*ENTRIES PROVIDED*.
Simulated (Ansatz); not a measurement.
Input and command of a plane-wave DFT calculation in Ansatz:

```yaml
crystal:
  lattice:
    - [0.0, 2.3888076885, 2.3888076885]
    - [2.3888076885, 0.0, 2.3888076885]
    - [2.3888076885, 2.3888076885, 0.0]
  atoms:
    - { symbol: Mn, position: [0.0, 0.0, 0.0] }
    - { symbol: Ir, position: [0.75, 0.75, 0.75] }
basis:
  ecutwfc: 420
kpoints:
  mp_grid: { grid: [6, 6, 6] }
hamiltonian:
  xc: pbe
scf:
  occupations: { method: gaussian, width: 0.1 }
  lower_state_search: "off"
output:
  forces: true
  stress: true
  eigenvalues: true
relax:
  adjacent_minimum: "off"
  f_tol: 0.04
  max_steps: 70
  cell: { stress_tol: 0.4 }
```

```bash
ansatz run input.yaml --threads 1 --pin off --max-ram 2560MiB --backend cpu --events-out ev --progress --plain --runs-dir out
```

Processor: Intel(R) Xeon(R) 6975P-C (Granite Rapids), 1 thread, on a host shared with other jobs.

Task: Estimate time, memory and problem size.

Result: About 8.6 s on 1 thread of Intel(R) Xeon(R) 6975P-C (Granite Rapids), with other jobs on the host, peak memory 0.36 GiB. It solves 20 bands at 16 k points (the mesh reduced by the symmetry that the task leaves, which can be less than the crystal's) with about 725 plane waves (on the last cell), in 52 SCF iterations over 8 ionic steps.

*WORK ORDER*. Start at the first line of the entries and stop at the line with "Task: Estimate time, memory and problem size.". Retype each of those lines exactly, both ends included.

*SOLUTION*.
Simulated (Ansatz); not a measurement.
Input and command of a plane-wave DFT calculation in Ansatz:

```yaml
crystal:
  lattice:
    - [0.0, 2.3888076885, 2.3888076885]
    - [2.3888076885, 0.0, 2.3888076885]
    - [2.3888076885, 2.3888076885, 0.0]
  atoms:
    - { symbol: Mn, position: [0.0, 0.0, 0.0] }
    - { symbol: Ir, position: [0.75, 0.75, 0.75] }
basis:
  ecutwfc: 420
kpoints:
  mp_grid: { grid: [6, 6, 6] }
hamiltonian:
  xc: pbe
scf:
  occupations: { method: gaussian, width: 0.1 }
  lower_state_search: "off"
output:
  forces: true
  stress: true
  eigenvalues: true
relax:
  adjacent_minimum: "off"
  f_tol: 0.04
  max_steps: 70
  cell: { stress_tol: 0.4 }
```

```bash
ansatz run input.yaml --threads 1 --pin off --max-ram 2560MiB --backend cpu --events-out ev --progress --plain --runs-dir out
```

Processor: Intel(R) Xeon(R) 6975P-C (Granite Rapids), 1 thread, on a host shared with other jobs.

Task: Estimate time, memory and problem size.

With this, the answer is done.